**Work instruction**
Some of the lines below need repeating. Reproduce exactly those between the lines holding "- Band gap on" and "2.65 | 3.44 |", inclusive.

**Given information**
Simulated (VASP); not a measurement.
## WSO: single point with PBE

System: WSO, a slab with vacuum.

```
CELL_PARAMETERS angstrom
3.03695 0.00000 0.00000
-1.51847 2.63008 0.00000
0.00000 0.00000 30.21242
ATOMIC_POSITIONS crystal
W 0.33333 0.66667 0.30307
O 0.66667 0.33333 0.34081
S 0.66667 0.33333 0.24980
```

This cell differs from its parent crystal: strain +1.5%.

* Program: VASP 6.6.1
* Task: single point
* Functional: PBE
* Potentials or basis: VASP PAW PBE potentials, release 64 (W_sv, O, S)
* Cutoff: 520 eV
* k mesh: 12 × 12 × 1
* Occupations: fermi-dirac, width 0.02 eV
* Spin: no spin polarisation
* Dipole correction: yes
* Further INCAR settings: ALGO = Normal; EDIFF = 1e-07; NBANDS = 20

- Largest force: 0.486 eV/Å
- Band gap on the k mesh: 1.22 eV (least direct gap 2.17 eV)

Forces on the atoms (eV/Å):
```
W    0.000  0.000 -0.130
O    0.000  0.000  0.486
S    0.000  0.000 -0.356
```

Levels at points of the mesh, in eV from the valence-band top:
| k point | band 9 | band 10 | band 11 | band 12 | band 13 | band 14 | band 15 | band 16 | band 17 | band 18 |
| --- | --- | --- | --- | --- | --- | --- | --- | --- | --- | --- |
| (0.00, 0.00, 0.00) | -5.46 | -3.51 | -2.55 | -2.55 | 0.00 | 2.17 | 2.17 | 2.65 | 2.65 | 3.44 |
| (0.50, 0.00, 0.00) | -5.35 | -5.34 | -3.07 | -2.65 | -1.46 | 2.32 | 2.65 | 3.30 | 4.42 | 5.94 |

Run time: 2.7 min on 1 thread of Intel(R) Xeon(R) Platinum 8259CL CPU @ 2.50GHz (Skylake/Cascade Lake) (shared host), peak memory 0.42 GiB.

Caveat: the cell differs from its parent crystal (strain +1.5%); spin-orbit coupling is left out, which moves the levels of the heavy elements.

**Reply**
- Band gap on the k mesh: 1.22 eV (least direct gap 2.17 eV)

Forces on the atoms (eV/Å):
```
W    0.000  0.000 -0.130
O    0.000  0.000  0.486
S    0.000  0.000 -0.356
```

Levels at points of the mesh, in eV from the valence-band top:
| k point | band 9 | band 10 | band 11 | band 12 | band 13 | band 14 | band 15 | band 16 | band 17 | band 18 |
| --- | --- | --- | --- | --- | --- | --- | --- | --- | --- | --- |
| (0.00, 0.00, 0.00) | -5.46 | -3.51 | -2.55 | -2.55 | 0.00 | 2.17 | 2.17 | 2.65 | 2.65 | 3.44 |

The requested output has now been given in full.